┌──
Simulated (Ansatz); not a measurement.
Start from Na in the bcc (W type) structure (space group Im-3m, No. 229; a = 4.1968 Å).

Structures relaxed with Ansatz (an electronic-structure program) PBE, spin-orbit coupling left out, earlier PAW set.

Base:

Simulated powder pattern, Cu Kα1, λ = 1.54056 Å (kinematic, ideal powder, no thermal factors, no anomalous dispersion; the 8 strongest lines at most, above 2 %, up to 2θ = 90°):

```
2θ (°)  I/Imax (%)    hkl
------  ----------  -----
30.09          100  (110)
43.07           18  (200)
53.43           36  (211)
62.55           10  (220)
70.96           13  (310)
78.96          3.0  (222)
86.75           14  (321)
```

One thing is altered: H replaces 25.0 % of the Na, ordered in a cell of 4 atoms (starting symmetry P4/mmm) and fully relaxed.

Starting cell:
└──

Exercise: Output the material again, line for line.

Response area:
Simulated (Ansatz); not a measurement.
Start from Na in the bcc (W type) structure (space group Im-3m, No. 229; a = 4.1968 Å).

Structures relaxed with Ansatz (an electronic-structure program) PBE, spin-orbit coupling left out, earlier PAW set.

Base:

Simulated powder pattern, Cu Kα1, λ = 1.54056 Å (kinematic, ideal powder, no thermal factors, no anomalous dispersion; the 8 strongest lines at most, above 2 %, up to 2θ = 90°):

```
2θ (°)  I/Imax (%)    hkl
------  ----------  -----
30.09          100  (110)
43.07           18  (200)
53.43           36  (211)
62.55           10  (220)
70.96           13  (310)
78.96          3.0  (222)
86.75           14  (321)
```

One thing is altered: H replaces 25.0 % of the Na, ordered in a cell of 4 atoms (starting symmetry P4/mmm) and fully relaxed.

Starting cell:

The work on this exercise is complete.